== Activity ==
Return all entries below exactly. Skip nothing.

▼

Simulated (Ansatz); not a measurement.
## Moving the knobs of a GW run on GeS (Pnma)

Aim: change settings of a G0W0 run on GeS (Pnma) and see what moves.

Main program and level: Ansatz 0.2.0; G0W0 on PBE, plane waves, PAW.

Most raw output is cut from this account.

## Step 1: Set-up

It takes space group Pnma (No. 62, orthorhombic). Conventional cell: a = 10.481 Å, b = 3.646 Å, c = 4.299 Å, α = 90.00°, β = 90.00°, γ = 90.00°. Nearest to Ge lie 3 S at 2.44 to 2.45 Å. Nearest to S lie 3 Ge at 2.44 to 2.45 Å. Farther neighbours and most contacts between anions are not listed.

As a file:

▲

== Written reply ==
Simulated (Ansatz); not a measurement.
## Moving the knobs of a GW run on GeS (Pnma)

Aim: change settings of a G0W0 run on GeS (Pnma) and see what moves.

Main program and level: Ansatz 0.2.0; G0W0 on PBE, plane waves, PAW.

Most raw output is cut from this account.

## Step 1: Set-up

It takes space group Pnma (No. 62, orthorhombic). Conventional cell: a = 10.481 Å, b = 3.646 Å, c = 4.299 Å, α = 90.00°, β = 90.00°, γ = 90.00°. Nearest to Ge lie 3 S at 2.44 to 2.45 Å. Nearest to S lie 3 Ge at 2.44 to 2.45 Å. Farther neighbours and most contacts between anions are not listed.

As a file:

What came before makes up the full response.